# REQUIREMENT:
For the entries below, the expected answer is the line with "Which of the two is the end point?", the line with "Structure 1 is", and every line between them, exactly as written, and nothing more.

START MATERIAL PROVIDED
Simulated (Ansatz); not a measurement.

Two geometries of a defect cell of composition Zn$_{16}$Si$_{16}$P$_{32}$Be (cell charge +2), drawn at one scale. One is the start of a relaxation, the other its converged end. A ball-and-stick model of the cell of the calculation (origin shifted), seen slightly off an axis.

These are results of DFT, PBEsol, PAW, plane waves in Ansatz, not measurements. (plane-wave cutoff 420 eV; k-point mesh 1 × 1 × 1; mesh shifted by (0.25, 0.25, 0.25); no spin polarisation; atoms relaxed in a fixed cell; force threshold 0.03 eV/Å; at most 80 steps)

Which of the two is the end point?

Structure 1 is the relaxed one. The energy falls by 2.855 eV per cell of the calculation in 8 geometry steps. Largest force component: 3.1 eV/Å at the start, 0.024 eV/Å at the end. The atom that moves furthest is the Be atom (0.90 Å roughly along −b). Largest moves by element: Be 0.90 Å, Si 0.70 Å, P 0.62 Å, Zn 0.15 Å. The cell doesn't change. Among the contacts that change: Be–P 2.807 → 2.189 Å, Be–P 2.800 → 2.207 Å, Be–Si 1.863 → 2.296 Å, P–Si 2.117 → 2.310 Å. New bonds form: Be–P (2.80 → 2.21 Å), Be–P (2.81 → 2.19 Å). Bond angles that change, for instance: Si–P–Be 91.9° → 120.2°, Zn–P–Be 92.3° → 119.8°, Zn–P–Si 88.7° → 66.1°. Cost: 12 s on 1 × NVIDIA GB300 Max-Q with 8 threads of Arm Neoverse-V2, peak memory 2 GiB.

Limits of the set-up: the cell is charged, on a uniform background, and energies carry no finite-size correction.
END MATERIAL PROVIDED

# RESPONSE BOX:
Which of the two is the end point?

Structure 1 is the relaxed one. The energy falls by 2.855 eV per cell of the calculation in 8 geometry steps. Largest force component: 3.1 eV/Å at the start, 0.024 eV/Å at the end. The atom that moves furthest is the Be atom (0.90 Å roughly along −b). Largest moves by element: Be 0.90 Å, Si 0.70 Å, P 0.62 Å, Zn 0.15 Å. The cell doesn't change. Among the contacts that change: Be–P 2.807 → 2.189 Å, Be–P 2.800 → 2.207 Å, Be–Si 1.863 → 2.296 Å, P–Si 2.117 → 2.310 Å. New bonds form: Be–P (2.80 → 2.21 Å), Be–P (2.81 → 2.19 Å). Bond angles that change, for instance: Si–P–Be 91.9° → 120.2°, Zn–P–Be 92.3° → 119.8°, Zn–P–Si 88.7° → 66.1°. Cost: 12 s on 1 × NVIDIA GB300 Max-Q with 8 threads of Arm Neoverse-V2, peak memory 2 GiB.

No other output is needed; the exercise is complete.